REQUIREMENT: Set out exactly every line of the entries below, starting at the line that holds "All values below" and stopping after the line that holds "Which polytype is".

◆ ◆ ◆

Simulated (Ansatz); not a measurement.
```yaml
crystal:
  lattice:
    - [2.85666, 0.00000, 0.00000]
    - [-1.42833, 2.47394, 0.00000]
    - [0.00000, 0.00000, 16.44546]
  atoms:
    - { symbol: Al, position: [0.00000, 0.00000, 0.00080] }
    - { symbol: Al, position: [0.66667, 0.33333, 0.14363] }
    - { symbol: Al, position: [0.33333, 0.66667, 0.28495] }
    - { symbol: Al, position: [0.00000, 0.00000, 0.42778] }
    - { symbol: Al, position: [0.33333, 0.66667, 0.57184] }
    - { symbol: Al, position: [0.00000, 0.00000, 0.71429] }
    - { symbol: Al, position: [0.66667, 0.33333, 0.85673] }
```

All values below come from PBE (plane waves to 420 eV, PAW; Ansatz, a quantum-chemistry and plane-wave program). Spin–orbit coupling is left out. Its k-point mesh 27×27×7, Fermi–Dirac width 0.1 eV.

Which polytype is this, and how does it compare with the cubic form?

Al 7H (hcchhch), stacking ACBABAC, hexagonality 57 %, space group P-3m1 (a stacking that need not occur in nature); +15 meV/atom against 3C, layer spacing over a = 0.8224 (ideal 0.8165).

◆ ◆ ◆

EXERCISE ANSWER:
All values below come from PBE (plane waves to 420 eV, PAW; Ansatz, a quantum-chemistry and plane-wave program). Spin–orbit coupling is left out. Its k-point mesh 27×27×7, Fermi–Dirac width 0.1 eV.

Which polytype is this, and how does it compare with the cubic form?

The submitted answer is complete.